##########

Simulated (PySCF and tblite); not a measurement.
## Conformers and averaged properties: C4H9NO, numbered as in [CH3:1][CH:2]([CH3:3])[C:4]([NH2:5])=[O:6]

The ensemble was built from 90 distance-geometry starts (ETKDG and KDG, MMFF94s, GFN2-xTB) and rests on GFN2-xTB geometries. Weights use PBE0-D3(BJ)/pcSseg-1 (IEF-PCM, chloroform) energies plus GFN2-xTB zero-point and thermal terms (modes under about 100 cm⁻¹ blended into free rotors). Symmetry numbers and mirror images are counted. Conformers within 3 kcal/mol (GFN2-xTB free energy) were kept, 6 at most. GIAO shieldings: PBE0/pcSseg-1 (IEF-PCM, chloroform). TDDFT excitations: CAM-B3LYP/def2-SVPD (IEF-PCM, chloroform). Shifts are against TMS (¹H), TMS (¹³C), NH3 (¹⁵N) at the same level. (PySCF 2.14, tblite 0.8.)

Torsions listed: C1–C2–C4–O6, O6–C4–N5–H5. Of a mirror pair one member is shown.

##########

• EXERCISE
For every entry in the records above, write an exact copy.

• WRITTEN RESPONSE
Simulated (PySCF and tblite); not a measurement.
## Conformers and averaged properties: C4H9NO, numbered as in [CH3:1][CH:2]([CH3:3])[C:4]([NH2:5])=[O:6]

The ensemble was built from 90 distance-geometry starts (ETKDG and KDG, MMFF94s, GFN2-xTB) and rests on GFN2-xTB geometries. Weights use PBE0-D3(BJ)/pcSseg-1 (IEF-PCM, chloroform) energies plus GFN2-xTB zero-point and thermal terms (modes under about 100 cm⁻¹ blended into free rotors). Symmetry numbers and mirror images are counted. Conformers within 3 kcal/mol (GFN2-xTB free energy) were kept, 6 at most. GIAO shieldings: PBE0/pcSseg-1 (IEF-PCM, chloroform). TDDFT excitations: CAM-B3LYP/def2-SVPD (IEF-PCM, chloroform). Shifts are against TMS (¹H), TMS (¹³C), NH3 (¹⁵N) at the same level. (PySCF 2.14, tblite 0.8.)

Torsions listed: C1–C2–C4–O6, O6–C4–N5–H5. Of a mirror pair one member is shown.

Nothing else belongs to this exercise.